ASSIGNED TASK.
For the records that follow, please set down exactly the lines between the one holding "- Spin: not polarised" and the one holding "25.2 | 1.08 |", inclusive, and only those.

=======

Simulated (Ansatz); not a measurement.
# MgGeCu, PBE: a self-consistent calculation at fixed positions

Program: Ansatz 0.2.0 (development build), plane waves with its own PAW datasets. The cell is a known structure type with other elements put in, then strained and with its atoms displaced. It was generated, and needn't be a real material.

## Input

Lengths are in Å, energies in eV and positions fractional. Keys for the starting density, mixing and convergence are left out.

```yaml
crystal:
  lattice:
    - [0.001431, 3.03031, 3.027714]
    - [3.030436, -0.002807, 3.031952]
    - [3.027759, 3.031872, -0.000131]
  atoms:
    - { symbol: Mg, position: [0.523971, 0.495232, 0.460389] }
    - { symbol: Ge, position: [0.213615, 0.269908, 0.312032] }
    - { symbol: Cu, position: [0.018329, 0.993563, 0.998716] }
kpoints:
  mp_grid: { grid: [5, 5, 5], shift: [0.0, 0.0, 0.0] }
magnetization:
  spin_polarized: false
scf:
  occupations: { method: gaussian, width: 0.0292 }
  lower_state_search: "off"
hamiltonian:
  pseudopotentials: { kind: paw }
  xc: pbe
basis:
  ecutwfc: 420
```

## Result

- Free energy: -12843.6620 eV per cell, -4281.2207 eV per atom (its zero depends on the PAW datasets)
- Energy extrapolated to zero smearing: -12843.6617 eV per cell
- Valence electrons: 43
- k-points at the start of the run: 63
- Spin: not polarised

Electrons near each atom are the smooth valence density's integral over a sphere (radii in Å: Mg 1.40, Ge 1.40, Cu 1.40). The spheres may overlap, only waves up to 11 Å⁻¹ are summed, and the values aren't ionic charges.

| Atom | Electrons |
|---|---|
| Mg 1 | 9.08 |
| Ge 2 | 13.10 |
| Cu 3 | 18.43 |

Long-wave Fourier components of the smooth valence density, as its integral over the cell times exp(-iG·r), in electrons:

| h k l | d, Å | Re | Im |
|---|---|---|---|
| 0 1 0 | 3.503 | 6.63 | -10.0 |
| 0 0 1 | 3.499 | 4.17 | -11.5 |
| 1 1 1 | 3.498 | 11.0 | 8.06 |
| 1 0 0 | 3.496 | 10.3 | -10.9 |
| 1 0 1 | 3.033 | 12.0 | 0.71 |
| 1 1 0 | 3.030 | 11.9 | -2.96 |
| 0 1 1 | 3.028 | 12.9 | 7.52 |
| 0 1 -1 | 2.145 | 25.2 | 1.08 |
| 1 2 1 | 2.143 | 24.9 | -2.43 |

=======

TASK SOLUTION.
- Spin: not polarised

Electrons near each atom are the smooth valence density's integral over a sphere (radii in Å: Mg 1.40, Ge 1.40, Cu 1.40). The spheres may overlap, only waves up to 11 Å⁻¹ are summed, and the values aren't ionic charges.

| Atom | Electrons |
|---|---|
| Mg 1 | 9.08 |
| Ge 2 | 13.10 |
| Cu 3 | 18.43 |

Long-wave Fourier components of the smooth valence density, as its integral over the cell times exp(-iG·r), in electrons:

| h k l | d, Å | Re | Im |
|---|---|---|---|
| 0 1 0 | 3.503 | 6.63 | -10.0 |
| 0 0 1 | 3.499 | 4.17 | -11.5 |
| 1 1 1 | 3.498 | 11.0 | 8.06 |
| 1 0 0 | 3.496 | 10.3 | -10.9 |
| 1 0 1 | 3.033 | 12.0 | 0.71 |
| 1 1 0 | 3.030 | 11.9 | -2.96 |
| 0 1 1 | 3.028 | 12.9 | 7.52 |
| 0 1 -1 | 2.145 | 25.2 | 1.08 |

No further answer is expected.